Work item |
Repeat exactly, please, the opening lines of the data below, through and including the line where "13.68 | 75.45 |" sits.

Data provided |
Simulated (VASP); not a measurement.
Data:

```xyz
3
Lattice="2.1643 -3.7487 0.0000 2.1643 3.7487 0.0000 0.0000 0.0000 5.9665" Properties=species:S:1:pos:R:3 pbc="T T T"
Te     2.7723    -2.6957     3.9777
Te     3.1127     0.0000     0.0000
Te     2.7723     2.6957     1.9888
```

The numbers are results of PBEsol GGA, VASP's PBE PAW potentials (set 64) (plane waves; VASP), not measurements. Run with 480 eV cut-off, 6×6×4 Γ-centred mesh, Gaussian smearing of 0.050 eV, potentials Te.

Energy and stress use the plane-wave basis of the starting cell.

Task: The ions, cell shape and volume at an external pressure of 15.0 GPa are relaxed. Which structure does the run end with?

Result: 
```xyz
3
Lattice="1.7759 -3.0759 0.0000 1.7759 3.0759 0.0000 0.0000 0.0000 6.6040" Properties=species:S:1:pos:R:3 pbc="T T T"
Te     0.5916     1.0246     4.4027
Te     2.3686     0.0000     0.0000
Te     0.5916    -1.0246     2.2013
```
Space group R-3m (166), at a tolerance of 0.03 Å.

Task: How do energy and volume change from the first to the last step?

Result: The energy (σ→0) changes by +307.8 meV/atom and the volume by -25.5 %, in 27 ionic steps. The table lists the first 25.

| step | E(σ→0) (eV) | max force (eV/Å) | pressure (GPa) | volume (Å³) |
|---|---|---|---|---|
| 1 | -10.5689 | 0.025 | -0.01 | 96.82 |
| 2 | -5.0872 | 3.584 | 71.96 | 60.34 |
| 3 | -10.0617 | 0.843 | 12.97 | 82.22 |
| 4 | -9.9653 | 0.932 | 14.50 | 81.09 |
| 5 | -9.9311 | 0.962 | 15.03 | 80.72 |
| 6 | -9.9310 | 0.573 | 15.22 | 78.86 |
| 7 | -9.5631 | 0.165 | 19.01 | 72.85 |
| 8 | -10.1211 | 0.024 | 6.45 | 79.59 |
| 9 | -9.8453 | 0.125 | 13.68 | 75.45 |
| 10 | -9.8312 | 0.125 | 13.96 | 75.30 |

Response |
Simulated (VASP); not a measurement.
Data:

```xyz
3
Lattice="2.1643 -3.7487 0.0000 2.1643 3.7487 0.0000 0.0000 0.0000 5.9665" Properties=species:S:1:pos:R:3 pbc="T T T"
Te     2.7723    -2.6957     3.9777
Te     3.1127     0.0000     0.0000
Te     2.7723     2.6957     1.9888
```

The numbers are results of PBEsol GGA, VASP's PBE PAW potentials (set 64) (plane waves; VASP), not measurements. Run with 480 eV cut-off, 6×6×4 Γ-centred mesh, Gaussian smearing of 0.050 eV, potentials Te.

Energy and stress use the plane-wave basis of the starting cell.

Task: The ions, cell shape and volume at an external pressure of 15.0 GPa are relaxed. Which structure does the run end with?

Result: 
```xyz
3
Lattice="1.7759 -3.0759 0.0000 1.7759 3.0759 0.0000 0.0000 0.0000 6.6040" Properties=species:S:1:pos:R:3 pbc="T T T"
Te     0.5916     1.0246     4.4027
Te     2.3686     0.0000     0.0000
Te     0.5916    -1.0246     2.2013
```
Space group R-3m (166), at a tolerance of 0.03 Å.

Task: How do energy and volume change from the first to the last step?

Result: The energy (σ→0) changes by +307.8 meV/atom and the volume by -25.5 %, in 27 ionic steps. The table lists the first 25.

| step | E(σ→0) (eV) | max force (eV/Å) | pressure (GPa) | volume (Å³) |
|---|---|---|---|---|
| 1 | -10.5689 | 0.025 | -0.01 | 96.82 |
| 2 | -5.0872 | 3.584 | 71.96 | 60.34 |
| 3 | -10.0617 | 0.843 | 12.97 | 82.22 |
| 4 | -9.9653 | 0.932 | 14.50 | 81.09 |
| 5 | -9.9311 | 0.962 | 15.03 | 80.72 |
| 6 | -9.9310 | 0.573 | 15.22 | 78.86 |
| 7 | -9.5631 | 0.165 | 19.01 | 72.85 |
| 8 | -10.1211 | 0.024 | 6.45 | 79.59 |
| 9 | -9.8453 | 0.125 | 13.68 | 75.45 |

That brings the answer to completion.